————

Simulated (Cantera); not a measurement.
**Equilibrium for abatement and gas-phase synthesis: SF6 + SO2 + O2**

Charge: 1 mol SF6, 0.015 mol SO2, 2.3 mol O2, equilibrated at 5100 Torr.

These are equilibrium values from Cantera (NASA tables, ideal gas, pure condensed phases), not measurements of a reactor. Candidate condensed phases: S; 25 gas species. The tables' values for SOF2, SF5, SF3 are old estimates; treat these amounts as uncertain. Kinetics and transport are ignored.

————

_Brief_. Would you reproduce every record above exactly as it appears?

_Response area_.
Simulated (Cantera); not a measurement.
**Equilibrium for abatement and gas-phase synthesis: SF6 + SO2 + O2**

Charge: 1 mol SF6, 0.015 mol SO2, 2.3 mol O2, equilibrated at 5100 Torr.

These are equilibrium values from Cantera (NASA tables, ideal gas, pure condensed phases), not measurements of a reactor. Candidate condensed phases: S; 25 gas species. The tables' values for SOF2, SF5, SF3 are old estimates; treat these amounts as uncertain. Kinetics and transport are ignored.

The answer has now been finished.